### WORK REQUEST
Your response should be the complete data, transcribed exactly.

### DATA TO EXAMINE
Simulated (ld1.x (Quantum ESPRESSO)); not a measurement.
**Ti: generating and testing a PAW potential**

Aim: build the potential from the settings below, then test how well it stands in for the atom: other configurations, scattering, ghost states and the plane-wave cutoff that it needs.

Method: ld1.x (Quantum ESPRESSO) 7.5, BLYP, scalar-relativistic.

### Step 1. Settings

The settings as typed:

### WRITTEN ANSWER
Simulated (ld1.x (Quantum ESPRESSO)); not a measurement.
**Ti: generating and testing a PAW potential**

Aim: build the potential from the settings below, then test how well it stands in for the atom: other configurations, scattering, ghost states and the plane-wave cutoff that it needs.

Method: ld1.x (Quantum ESPRESSO) 7.5, BLYP, scalar-relativistic.

### Step 1. Settings

The settings as typed:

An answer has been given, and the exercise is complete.